### ASSIGNMENT:
Each record below should be written out again exactly.

[Start of section]

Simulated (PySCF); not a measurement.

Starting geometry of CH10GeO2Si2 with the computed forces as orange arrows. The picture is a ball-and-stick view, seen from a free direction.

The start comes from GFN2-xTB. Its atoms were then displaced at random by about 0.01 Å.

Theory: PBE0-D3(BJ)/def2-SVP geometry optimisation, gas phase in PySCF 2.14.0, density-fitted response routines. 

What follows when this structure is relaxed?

[End of section]

### PROBLEM SOLUTION:
Simulated (PySCF); not a measurement.

Starting geometry of CH10GeO2Si2 with the computed forces as orange arrows. The picture is a ball-and-stick view, seen from a free direction.

The start comes from GFN2-xTB. Its atoms were then displaced at random by about 0.01 Å.

Theory: PBE0-D3(BJ)/def2-SVP geometry optimisation, gas phase in PySCF 2.14.0, density-fitted response routines. 

What follows when this structure is relaxed?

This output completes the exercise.